• • •
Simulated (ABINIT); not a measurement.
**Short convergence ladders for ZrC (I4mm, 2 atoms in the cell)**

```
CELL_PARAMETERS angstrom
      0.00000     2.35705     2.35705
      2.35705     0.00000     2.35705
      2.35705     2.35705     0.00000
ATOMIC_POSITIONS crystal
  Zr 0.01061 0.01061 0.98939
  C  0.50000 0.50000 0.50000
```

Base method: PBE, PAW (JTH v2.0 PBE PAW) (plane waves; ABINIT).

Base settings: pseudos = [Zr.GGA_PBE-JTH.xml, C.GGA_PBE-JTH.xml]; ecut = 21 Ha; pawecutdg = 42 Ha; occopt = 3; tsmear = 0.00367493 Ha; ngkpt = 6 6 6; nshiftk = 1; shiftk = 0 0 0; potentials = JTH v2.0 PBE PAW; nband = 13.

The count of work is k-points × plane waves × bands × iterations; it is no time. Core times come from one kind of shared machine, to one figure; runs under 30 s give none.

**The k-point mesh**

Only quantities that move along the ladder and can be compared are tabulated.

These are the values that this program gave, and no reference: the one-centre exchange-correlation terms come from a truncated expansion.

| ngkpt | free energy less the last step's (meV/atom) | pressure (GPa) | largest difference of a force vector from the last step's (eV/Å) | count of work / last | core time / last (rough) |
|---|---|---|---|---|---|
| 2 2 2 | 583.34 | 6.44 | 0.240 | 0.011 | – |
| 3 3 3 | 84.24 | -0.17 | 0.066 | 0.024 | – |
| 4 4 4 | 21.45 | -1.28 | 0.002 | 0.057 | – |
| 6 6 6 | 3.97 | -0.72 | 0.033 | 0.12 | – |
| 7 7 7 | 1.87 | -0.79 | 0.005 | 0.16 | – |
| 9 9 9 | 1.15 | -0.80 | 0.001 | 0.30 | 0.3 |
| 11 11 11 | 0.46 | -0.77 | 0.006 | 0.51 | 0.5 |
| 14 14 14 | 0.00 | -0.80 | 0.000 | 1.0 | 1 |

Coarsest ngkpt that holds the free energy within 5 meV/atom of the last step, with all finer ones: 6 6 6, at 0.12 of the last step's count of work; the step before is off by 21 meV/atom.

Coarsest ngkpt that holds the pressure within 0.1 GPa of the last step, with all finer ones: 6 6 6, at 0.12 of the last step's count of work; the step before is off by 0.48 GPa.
• • •

* Task item:
Reply with the lines from the first line of the entries through the line that contains "Base method: PBE, PAW", repeated exactly with both ends kept, and with nothing else.

* Answer section:
Simulated (ABINIT); not a measurement.
**Short convergence ladders for ZrC (I4mm, 2 atoms in the cell)**

```
CELL_PARAMETERS angstrom
      0.00000     2.35705     2.35705
      2.35705     0.00000     2.35705
      2.35705     2.35705     0.00000
ATOMIC_POSITIONS crystal
  Zr 0.01061 0.01061 0.98939
  C  0.50000 0.50000 0.50000
```

Base method: PBE, PAW (JTH v2.0 PBE PAW) (plane waves; ABINIT).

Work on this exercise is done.